Give back exactly the lines of the material below that start at the line containing "The structure of" and end at the line containing "These are results", and no others.

== RECORDS SHOWN ==
------
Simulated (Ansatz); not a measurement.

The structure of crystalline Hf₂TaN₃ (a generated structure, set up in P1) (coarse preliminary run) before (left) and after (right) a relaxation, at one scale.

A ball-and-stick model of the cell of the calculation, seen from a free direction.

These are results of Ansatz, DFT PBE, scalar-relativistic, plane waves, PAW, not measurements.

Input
------

== ANSWER SECTION ==
The structure of crystalline Hf₂TaN₃ (a generated structure, set up in P1) (coarse preliminary run) before (left) and after (right) a relaxation, at one scale.

A ball-and-stick model of the cell of the calculation, seen from a free direction.

These are results of Ansatz, DFT PBE, scalar-relativistic, plane waves, PAW, not measurements.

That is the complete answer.